* _REQUIREMENT_:
Write out exactly the lines from the first line of the records below through the line that contains "The 7 runs differ", and stop there.

* _EXTRACTED ENTRIES_:
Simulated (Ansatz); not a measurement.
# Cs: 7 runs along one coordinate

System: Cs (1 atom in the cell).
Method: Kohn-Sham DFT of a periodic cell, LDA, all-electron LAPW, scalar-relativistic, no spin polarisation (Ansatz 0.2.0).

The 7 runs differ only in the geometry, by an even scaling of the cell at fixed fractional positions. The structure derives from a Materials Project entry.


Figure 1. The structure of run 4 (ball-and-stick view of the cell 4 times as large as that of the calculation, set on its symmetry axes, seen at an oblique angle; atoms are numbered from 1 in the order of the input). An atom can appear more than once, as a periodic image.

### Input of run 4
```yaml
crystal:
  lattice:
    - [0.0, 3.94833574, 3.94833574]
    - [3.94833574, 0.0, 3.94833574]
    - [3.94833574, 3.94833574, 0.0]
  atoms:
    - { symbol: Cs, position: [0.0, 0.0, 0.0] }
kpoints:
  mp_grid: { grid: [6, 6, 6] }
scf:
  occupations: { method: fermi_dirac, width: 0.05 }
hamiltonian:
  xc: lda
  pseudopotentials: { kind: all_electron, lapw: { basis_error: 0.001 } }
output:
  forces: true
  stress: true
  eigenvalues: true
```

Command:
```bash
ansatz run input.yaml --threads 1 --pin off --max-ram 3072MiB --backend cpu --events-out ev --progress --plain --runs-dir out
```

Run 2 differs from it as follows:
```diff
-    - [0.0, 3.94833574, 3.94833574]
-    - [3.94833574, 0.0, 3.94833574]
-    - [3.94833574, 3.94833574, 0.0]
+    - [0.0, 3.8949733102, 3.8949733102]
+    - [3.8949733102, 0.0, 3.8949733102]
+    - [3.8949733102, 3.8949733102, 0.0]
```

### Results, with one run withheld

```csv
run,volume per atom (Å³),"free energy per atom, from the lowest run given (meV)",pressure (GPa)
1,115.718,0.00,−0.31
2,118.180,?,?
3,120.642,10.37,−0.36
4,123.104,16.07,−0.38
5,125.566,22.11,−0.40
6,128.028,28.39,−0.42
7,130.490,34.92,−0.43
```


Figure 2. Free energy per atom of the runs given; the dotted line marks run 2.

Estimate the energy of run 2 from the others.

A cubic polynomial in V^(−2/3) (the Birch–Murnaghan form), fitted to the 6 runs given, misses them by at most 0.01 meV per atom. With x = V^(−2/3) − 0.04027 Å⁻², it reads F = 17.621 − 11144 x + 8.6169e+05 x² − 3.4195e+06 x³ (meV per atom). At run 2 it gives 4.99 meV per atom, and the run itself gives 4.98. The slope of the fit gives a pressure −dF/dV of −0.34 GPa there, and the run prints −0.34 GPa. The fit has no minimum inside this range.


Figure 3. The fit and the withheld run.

* _EXERCISE ANSWER_:
Simulated (Ansatz); not a measurement.
# Cs: 7 runs along one coordinate

System: Cs (1 atom in the cell).
Method: Kohn-Sham DFT of a periodic cell, LDA, all-electron LAPW, scalar-relativistic, no spin polarisation (Ansatz 0.2.0).

The 7 runs differ only in the geometry, by an even scaling of the cell at fixed fractional positions. The structure derives from a Materials Project entry.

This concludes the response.